INFORMATION GIVEN START

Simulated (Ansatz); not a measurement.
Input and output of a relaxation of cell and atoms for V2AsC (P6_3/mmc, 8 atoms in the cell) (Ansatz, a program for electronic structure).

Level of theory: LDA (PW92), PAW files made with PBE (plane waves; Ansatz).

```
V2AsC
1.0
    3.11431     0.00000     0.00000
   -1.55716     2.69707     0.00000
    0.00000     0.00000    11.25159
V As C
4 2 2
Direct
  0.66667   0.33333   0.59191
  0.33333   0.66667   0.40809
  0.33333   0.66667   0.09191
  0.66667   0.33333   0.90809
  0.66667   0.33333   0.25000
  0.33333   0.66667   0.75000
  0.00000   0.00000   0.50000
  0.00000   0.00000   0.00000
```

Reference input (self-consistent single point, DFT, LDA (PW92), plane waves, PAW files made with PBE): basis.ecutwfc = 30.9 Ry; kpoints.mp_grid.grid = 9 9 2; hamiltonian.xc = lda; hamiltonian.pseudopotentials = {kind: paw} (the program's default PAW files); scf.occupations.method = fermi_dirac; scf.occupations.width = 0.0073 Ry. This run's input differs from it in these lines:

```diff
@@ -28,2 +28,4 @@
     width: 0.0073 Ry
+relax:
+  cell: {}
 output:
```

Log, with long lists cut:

INFORMATION GIVEN END

REQUIREMENT
Above are the records; please copy exactly their first line and each line after it through the line containing "Input and output", and no line after that.

EXERCISE RESPONSE
Simulated (Ansatz); not a measurement.
Input and output of a relaxation of cell and atoms for V2AsC (P6_3/mmc, 8 atoms in the cell) (Ansatz, a program for electronic structure).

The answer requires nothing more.